→ **Assignment**
Return, word for word, only the lines of the data below that lie between the line with "# Calculated records" and the line with "### Simulated STM", those two lines included.

---- Data shown

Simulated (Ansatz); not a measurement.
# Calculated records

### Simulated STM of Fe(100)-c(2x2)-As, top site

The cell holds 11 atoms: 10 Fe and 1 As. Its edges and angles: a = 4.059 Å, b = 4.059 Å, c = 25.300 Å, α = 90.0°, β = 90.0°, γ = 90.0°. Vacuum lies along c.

--------

→ **Task solution**
# Calculated records

### Simulated STM of Fe(100)-c(2x2)-As, top site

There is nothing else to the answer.